■ **REQUIRED ACTION**:
All of the entries below must be copied out exactly.

■ **RECORDED DATA**:

---+---

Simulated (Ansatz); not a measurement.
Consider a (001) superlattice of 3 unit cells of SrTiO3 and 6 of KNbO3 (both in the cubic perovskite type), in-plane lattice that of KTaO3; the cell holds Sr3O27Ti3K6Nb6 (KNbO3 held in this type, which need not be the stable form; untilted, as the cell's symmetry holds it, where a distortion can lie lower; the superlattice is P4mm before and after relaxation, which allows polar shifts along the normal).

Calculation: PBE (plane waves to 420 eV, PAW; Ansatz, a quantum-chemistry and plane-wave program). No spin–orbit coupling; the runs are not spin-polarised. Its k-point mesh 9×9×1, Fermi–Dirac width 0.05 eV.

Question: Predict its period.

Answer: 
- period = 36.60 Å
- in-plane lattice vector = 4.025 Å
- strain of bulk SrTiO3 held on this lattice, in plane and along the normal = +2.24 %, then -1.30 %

---+---

■ **TASK SOLUTION**:
Simulated (Ansatz); not a measurement.
Consider a (001) superlattice of 3 unit cells of SrTiO3 and 6 of KNbO3 (both in the cubic perovskite type), in-plane lattice that of KTaO3; the cell holds Sr3O27Ti3K6Nb6 (KNbO3 held in this type, which need not be the stable form; untilted, as the cell's symmetry holds it, where a distortion can lie lower; the superlattice is P4mm before and after relaxation, which allows polar shifts along the normal).

Calculation: PBE (plane waves to 420 eV, PAW; Ansatz, a quantum-chemistry and plane-wave program). No spin–orbit coupling; the runs are not spin-polarised. Its k-point mesh 9×9×1, Fermi–Dirac width 0.05 eV.

Question: Predict its period.

Answer: 
- period = 36.60 Å
- in-plane lattice vector = 4.025 Å
- strain of bulk SrTiO3 held on this lattice, in plane and along the normal = +2.24 %, then -1.30 %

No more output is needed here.